ASSIGNMENT - Beginning with the first line of the data below, reproduce every line unchanged, ending with the line that holds "off the picture.**".

EXTRACTED DATA -
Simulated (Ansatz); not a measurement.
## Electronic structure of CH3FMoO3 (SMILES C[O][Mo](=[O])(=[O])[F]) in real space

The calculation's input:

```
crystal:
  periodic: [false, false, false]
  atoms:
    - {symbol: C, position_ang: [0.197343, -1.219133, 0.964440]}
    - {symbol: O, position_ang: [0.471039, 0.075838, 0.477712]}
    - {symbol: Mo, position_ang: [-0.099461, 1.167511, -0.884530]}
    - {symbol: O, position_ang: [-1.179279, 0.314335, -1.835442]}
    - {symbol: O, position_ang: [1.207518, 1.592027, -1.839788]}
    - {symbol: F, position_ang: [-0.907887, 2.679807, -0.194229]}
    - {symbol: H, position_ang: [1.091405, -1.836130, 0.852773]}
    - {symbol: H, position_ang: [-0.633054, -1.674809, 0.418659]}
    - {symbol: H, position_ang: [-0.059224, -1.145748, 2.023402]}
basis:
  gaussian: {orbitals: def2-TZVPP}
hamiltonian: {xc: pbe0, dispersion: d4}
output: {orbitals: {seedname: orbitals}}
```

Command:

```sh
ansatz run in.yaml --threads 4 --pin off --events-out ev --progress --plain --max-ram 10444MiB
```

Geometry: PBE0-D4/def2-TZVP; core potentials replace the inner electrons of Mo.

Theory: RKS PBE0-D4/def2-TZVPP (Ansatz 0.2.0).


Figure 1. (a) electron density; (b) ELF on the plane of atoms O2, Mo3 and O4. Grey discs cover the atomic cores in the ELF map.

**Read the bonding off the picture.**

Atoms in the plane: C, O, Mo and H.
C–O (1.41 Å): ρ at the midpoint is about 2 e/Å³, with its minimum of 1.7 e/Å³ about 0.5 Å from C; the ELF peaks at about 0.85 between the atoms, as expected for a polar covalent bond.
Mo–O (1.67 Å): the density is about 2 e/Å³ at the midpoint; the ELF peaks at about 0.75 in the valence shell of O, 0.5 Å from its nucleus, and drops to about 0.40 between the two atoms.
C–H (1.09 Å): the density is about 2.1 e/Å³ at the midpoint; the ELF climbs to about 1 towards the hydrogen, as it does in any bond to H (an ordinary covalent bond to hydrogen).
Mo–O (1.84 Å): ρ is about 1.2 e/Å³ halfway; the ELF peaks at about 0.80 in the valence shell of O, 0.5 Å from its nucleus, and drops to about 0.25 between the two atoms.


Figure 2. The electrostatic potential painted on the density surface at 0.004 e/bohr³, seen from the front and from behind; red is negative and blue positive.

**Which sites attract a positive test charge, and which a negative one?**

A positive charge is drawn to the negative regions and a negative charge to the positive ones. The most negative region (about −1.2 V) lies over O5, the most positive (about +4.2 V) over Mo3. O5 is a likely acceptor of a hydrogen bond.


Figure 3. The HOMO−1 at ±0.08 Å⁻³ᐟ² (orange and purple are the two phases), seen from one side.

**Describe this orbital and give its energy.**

REPLY -
Simulated (Ansatz); not a measurement.
## Electronic structure of CH3FMoO3 (SMILES C[O][Mo](=[O])(=[O])[F]) in real space

The calculation's input:

```
crystal:
  periodic: [false, false, false]
  atoms:
    - {symbol: C, position_ang: [0.197343, -1.219133, 0.964440]}
    - {symbol: O, position_ang: [0.471039, 0.075838, 0.477712]}
    - {symbol: Mo, position_ang: [-0.099461, 1.167511, -0.884530]}
    - {symbol: O, position_ang: [-1.179279, 0.314335, -1.835442]}
    - {symbol: O, position_ang: [1.207518, 1.592027, -1.839788]}
    - {symbol: F, position_ang: [-0.907887, 2.679807, -0.194229]}
    - {symbol: H, position_ang: [1.091405, -1.836130, 0.852773]}
    - {symbol: H, position_ang: [-0.633054, -1.674809, 0.418659]}
    - {symbol: H, position_ang: [-0.059224, -1.145748, 2.023402]}
basis:
  gaussian: {orbitals: def2-TZVPP}
hamiltonian: {xc: pbe0, dispersion: d4}
output: {orbitals: {seedname: orbitals}}
```

Command:

```sh
ansatz run in.yaml --threads 4 --pin off --events-out ev --progress --plain --max-ram 10444MiB
```

Geometry: PBE0-D4/def2-TZVP; core potentials replace the inner electrons of Mo.

Theory: RKS PBE0-D4/def2-TZVPP (Ansatz 0.2.0).


Figure 1. (a) electron density; (b) ELF on the plane of atoms O2, Mo3 and O4. Grey discs cover the atomic cores in the ELF map.

**Read the bonding off the picture.**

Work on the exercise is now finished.